### [WORK INSTRUCTION]
Reproduce each entry below exactly, without omitting any.

- Opening Delimiter -

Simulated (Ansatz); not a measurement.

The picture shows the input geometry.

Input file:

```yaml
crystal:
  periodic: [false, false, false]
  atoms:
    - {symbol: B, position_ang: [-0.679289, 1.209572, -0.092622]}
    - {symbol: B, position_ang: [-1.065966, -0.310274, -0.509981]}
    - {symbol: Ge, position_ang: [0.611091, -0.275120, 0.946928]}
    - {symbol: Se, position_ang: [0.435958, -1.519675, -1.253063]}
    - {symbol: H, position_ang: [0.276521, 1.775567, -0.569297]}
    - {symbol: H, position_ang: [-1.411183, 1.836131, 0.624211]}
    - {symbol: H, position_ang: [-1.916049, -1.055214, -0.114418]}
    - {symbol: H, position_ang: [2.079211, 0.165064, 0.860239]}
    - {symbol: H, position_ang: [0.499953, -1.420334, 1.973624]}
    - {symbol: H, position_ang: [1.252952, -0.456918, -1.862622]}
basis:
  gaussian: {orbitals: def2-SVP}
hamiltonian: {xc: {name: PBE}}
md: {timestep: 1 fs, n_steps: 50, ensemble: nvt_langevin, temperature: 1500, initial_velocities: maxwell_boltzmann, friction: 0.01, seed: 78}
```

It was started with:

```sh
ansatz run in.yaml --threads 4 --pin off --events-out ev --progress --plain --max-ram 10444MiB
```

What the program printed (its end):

- Closing Delimiter -

### [TASK SOLUTION]
Simulated (Ansatz); not a measurement.

The picture shows the input geometry.

Input file:

```yaml
crystal:
  periodic: [false, false, false]
  atoms:
    - {symbol: B, position_ang: [-0.679289, 1.209572, -0.092622]}
    - {symbol: B, position_ang: [-1.065966, -0.310274, -0.509981]}
    - {symbol: Ge, position_ang: [0.611091, -0.275120, 0.946928]}
    - {symbol: Se, position_ang: [0.435958, -1.519675, -1.253063]}
    - {symbol: H, position_ang: [0.276521, 1.775567, -0.569297]}
    - {symbol: H, position_ang: [-1.411183, 1.836131, 0.624211]}
    - {symbol: H, position_ang: [-1.916049, -1.055214, -0.114418]}
    - {symbol: H, position_ang: [2.079211, 0.165064, 0.860239]}
    - {symbol: H, position_ang: [0.499953, -1.420334, 1.973624]}
    - {symbol: H, position_ang: [1.252952, -0.456918, -1.862622]}
basis:
  gaussian: {orbitals: def2-SVP}
hamiltonian: {xc: {name: PBE}}
md: {timestep: 1 fs, n_steps: 50, ensemble: nvt_langevin, temperature: 1500, initial_velocities: maxwell_boltzmann, friction: 0.01, seed: 78}
```

It was started with:

```sh
ansatz run in.yaml --threads 4 --pin off --events-out ev --progress --plain --max-ram 10444MiB
```

What the program printed (its end):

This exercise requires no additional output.